____________

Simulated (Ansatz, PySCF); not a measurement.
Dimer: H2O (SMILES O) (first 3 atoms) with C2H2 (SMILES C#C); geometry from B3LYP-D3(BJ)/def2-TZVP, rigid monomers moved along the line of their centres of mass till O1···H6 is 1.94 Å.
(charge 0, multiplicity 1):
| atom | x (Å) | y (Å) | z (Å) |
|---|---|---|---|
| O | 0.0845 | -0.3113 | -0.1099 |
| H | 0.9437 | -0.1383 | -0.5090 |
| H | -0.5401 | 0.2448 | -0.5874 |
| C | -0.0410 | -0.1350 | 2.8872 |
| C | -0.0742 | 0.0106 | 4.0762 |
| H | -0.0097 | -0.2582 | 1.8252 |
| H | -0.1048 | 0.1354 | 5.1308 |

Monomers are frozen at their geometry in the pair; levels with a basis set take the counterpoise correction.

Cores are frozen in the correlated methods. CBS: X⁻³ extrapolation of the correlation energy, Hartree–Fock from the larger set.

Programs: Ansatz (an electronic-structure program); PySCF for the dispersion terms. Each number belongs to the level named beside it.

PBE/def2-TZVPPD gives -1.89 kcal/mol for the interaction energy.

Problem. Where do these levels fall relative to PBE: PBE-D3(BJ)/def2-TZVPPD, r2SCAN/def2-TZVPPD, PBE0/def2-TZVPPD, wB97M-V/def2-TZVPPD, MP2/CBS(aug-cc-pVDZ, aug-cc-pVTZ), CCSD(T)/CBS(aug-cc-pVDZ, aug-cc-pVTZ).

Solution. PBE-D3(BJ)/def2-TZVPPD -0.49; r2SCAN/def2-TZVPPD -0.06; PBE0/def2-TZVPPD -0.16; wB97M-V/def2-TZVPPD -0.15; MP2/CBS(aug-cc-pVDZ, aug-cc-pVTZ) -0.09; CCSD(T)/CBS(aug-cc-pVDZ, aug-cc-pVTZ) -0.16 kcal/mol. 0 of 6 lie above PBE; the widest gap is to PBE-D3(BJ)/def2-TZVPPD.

____________

Exercise: Please copy the lines above from the line with "0.2448 | -0.5874 |" up to and including the line with "Monomers are frozen", exactly as written and with nothing else.

Response area:
| H | -0.5401 | 0.2448 | -0.5874 |
| C | -0.0410 | -0.1350 | 2.8872 |
| C | -0.0742 | 0.0106 | 4.0762 |
| H | -0.0097 | -0.2582 | 1.8252 |
| H | -0.1048 | 0.1354 | 5.1308 |

Monomers are frozen at their geometry in the pair; levels with a basis set take the counterpoise correction.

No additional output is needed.